• _Exercise_
Print nothing but the lines below starting at the line that holds "Wanted: a series" and ending at the line that holds "to begin with**", including both, each exactly as written.

Segment Open

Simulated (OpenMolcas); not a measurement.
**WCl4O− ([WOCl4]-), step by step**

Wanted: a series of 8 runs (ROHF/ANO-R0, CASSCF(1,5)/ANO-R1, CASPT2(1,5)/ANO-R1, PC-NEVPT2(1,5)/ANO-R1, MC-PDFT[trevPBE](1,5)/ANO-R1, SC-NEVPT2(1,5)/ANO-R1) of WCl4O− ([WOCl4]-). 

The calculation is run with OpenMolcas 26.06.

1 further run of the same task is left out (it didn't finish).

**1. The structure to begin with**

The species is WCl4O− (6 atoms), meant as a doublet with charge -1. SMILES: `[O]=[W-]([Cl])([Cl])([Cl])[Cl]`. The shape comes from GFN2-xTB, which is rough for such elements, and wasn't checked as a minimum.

Segment Closed

• _Response box_
Wanted: a series of 8 runs (ROHF/ANO-R0, CASSCF(1,5)/ANO-R1, CASPT2(1,5)/ANO-R1, PC-NEVPT2(1,5)/ANO-R1, MC-PDFT[trevPBE](1,5)/ANO-R1, SC-NEVPT2(1,5)/ANO-R1) of WCl4O− ([WOCl4]-). 

The calculation is run with OpenMolcas 26.06.

1 further run of the same task is left out (it didn't finish).

**1. The structure to begin with**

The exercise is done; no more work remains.